Of the material below, the lines to be retyped are those from the line containing "Consider CdS in" through the line containing "ε_yz = −3.81 % (0.85 eV)", inclusive; reproduce them exactly.

++++ Extracted data ++++
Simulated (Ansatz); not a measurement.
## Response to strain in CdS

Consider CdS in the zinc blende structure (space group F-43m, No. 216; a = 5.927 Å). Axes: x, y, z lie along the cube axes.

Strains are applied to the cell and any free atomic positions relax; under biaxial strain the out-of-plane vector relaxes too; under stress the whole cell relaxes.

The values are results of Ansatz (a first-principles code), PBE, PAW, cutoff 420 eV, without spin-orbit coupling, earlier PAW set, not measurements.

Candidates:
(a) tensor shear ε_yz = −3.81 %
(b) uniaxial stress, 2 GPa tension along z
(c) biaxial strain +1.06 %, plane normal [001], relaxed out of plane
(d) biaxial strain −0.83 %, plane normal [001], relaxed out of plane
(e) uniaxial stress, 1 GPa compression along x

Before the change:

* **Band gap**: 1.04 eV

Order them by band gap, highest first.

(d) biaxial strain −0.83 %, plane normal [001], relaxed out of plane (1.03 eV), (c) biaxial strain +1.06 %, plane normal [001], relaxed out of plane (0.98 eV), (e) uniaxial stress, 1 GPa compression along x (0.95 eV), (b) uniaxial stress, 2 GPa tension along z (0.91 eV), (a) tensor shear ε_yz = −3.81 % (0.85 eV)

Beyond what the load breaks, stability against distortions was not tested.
++++

Task response:
Consider CdS in the zinc blende structure (space group F-43m, No. 216; a = 5.927 Å). Axes: x, y, z lie along the cube axes.

Strains are applied to the cell and any free atomic positions relax; under biaxial strain the out-of-plane vector relaxes too; under stress the whole cell relaxes.

The values are results of Ansatz (a first-principles code), PBE, PAW, cutoff 420 eV, without spin-orbit coupling, earlier PAW set, not measurements.

Candidates:
(a) tensor shear ε_yz = −3.81 %
(b) uniaxial stress, 2 GPa tension along z
(c) biaxial strain +1.06 %, plane normal [001], relaxed out of plane
(d) biaxial strain −0.83 %, plane normal [001], relaxed out of plane
(e) uniaxial stress, 1 GPa compression along x

Before the change:

* **Band gap**: 1.04 eV

Order them by band gap, highest first.

(d) biaxial strain −0.83 %, plane normal [001], relaxed out of plane (1.03 eV), (c) biaxial strain +1.06 %, plane normal [001], relaxed out of plane (0.98 eV), (e) uniaxial stress, 1 GPa compression along x (0.95 eV), (b) uniaxial stress, 2 GPa tension along z (0.91 eV), (a) tensor shear ε_yz = −3.81 % (0.85 eV)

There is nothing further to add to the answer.